+-------+
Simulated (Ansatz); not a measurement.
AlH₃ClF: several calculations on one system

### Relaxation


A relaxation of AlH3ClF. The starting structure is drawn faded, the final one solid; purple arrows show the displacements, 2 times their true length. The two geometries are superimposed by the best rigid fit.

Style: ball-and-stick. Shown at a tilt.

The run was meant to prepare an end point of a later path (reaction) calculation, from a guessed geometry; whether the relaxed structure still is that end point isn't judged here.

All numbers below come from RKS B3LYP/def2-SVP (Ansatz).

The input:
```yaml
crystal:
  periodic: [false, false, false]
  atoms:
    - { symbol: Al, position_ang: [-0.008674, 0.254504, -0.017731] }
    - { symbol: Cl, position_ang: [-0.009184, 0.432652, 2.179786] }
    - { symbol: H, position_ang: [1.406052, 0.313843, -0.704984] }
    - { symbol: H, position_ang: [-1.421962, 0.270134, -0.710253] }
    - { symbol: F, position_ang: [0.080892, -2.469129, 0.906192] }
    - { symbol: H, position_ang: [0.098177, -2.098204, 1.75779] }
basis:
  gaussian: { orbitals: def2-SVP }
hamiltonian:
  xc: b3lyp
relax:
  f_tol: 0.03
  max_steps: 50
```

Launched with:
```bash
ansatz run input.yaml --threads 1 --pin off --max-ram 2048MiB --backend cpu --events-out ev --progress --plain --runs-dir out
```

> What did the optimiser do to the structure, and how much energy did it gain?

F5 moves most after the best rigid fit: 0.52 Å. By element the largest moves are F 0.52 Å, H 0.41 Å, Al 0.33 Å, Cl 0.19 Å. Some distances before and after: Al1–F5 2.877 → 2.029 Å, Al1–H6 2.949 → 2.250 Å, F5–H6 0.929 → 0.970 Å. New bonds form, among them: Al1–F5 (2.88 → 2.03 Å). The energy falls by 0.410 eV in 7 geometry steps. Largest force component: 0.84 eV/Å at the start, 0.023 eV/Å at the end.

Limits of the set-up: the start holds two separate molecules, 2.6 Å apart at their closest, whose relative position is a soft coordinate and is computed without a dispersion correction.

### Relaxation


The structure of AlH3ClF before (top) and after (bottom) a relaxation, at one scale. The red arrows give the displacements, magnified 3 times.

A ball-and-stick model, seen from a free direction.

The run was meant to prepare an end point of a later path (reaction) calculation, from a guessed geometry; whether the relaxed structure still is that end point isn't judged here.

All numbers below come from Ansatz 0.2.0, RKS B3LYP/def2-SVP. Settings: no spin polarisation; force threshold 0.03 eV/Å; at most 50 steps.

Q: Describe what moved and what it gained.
+-------+

WORK REQUEST — Reproduce verbatim only this range: the first line of the material through the line that contains "did it gain?", inclusive.

WRITTEN RESPONSE —
Simulated (Ansatz); not a measurement.
AlH₃ClF: several calculations on one system

### Relaxation


A relaxation of AlH3ClF. The starting structure is drawn faded, the final one solid; purple arrows show the displacements, 2 times their true length. The two geometries are superimposed by the best rigid fit.

Style: ball-and-stick. Shown at a tilt.

The run was meant to prepare an end point of a later path (reaction) calculation, from a guessed geometry; whether the relaxed structure still is that end point isn't judged here.

All numbers below come from RKS B3LYP/def2-SVP (Ansatz).

The input:
```yaml
crystal:
  periodic: [false, false, false]
  atoms:
    - { symbol: Al, position_ang: [-0.008674, 0.254504, -0.017731] }
    - { symbol: Cl, position_ang: [-0.009184, 0.432652, 2.179786] }
    - { symbol: H, position_ang: [1.406052, 0.313843, -0.704984] }
    - { symbol: H, position_ang: [-1.421962, 0.270134, -0.710253] }
    - { symbol: F, position_ang: [0.080892, -2.469129, 0.906192] }
    - { symbol: H, position_ang: [0.098177, -2.098204, 1.75779] }
basis:
  gaussian: { orbitals: def2-SVP }
hamiltonian:
  xc: b3lyp
relax:
  f_tol: 0.03
  max_steps: 50
```

Launched with:
```bash
ansatz run input.yaml --threads 1 --pin off --max-ram 2048MiB --backend cpu --events-out ev --progress --plain --runs-dir out
```

> What did the optimiser do to the structure, and how much energy did it gain?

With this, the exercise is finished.